* _Dataset entries_:
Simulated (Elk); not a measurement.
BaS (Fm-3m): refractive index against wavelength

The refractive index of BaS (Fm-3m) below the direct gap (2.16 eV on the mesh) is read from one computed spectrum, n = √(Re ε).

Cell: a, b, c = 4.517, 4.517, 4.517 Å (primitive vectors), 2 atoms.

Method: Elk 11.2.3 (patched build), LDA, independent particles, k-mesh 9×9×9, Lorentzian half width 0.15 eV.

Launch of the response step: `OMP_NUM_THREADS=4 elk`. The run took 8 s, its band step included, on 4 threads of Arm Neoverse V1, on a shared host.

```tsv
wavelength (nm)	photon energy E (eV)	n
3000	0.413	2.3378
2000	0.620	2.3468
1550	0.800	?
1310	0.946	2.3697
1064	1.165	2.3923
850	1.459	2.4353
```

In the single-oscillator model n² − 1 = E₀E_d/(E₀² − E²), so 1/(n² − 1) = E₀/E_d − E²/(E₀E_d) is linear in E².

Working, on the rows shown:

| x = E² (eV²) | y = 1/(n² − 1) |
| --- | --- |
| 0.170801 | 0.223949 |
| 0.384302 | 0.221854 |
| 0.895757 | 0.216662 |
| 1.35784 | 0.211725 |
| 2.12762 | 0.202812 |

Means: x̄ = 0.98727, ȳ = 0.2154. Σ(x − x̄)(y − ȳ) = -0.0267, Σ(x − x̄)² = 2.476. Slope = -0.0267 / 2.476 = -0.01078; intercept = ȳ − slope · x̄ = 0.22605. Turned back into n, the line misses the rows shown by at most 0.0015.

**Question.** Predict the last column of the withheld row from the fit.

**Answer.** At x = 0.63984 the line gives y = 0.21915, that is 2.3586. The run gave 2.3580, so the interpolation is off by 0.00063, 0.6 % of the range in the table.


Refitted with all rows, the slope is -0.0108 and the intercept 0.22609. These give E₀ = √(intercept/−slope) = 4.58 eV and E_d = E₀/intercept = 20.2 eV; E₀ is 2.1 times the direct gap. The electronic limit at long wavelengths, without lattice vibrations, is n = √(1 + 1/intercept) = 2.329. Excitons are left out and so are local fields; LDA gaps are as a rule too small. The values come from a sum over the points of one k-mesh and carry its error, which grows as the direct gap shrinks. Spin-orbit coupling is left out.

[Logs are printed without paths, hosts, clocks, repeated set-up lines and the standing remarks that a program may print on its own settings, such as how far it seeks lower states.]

* _Action item_: What should be returned is the run of lines from the first line of the material through the line containing "Refitted with all", exact and inclusive, and nothing else.

* _Result_:
Simulated (Elk); not a measurement.
BaS (Fm-3m): refractive index against wavelength

The refractive index of BaS (Fm-3m) below the direct gap (2.16 eV on the mesh) is read from one computed spectrum, n = √(Re ε).

Cell: a, b, c = 4.517, 4.517, 4.517 Å (primitive vectors), 2 atoms.

Method: Elk 11.2.3 (patched build), LDA, independent particles, k-mesh 9×9×9, Lorentzian half width 0.15 eV.

Launch of the response step: `OMP_NUM_THREADS=4 elk`. The run took 8 s, its band step included, on 4 threads of Arm Neoverse V1, on a shared host.

```tsv
wavelength (nm)	photon energy E (eV)	n
3000	0.413	2.3378
2000	0.620	2.3468
1550	0.800	?
1310	0.946	2.3697
1064	1.165	2.3923
850	1.459	2.4353
```

In the single-oscillator model n² − 1 = E₀E_d/(E₀² − E²), so 1/(n² − 1) = E₀/E_d − E²/(E₀E_d) is linear in E².

Working, on the rows shown:

| x = E² (eV²) | y = 1/(n² − 1) |
| --- | --- |
| 0.170801 | 0.223949 |
| 0.384302 | 0.221854 |
| 0.895757 | 0.216662 |
| 1.35784 | 0.211725 |
| 2.12762 | 0.202812 |

Means: x̄ = 0.98727, ȳ = 0.2154. Σ(x − x̄)(y − ȳ) = -0.0267, Σ(x − x̄)² = 2.476. Slope = -0.0267 / 2.476 = -0.01078; intercept = ȳ − slope · x̄ = 0.22605. Turned back into n, the line misses the rows shown by at most 0.0015.

**Question.** Predict the last column of the withheld row from the fit.

**Answer.** At x = 0.63984 the line gives y = 0.21915, that is 2.3586. The run gave 2.3580, so the interpolation is off by 0.00063, 0.6 % of the range in the table.


Refitted with all rows, the slope is -0.0108 and the intercept 0.22609. These give E₀ = √(intercept/−slope) = 4.58 eV and E_d = E₀/intercept = 20.2 eV; E₀ is 2.1 times the direct gap. The electronic limit at long wavelengths, without lattice vibrations, is n = √(1 + 1/intercept) = 2.329. Excitons are left out and so are local fields; LDA gaps are as a rule too small. The values come from a sum over the points of one k-mesh and carry its error, which grows as the direct gap shrinks. Spin-orbit coupling is left out.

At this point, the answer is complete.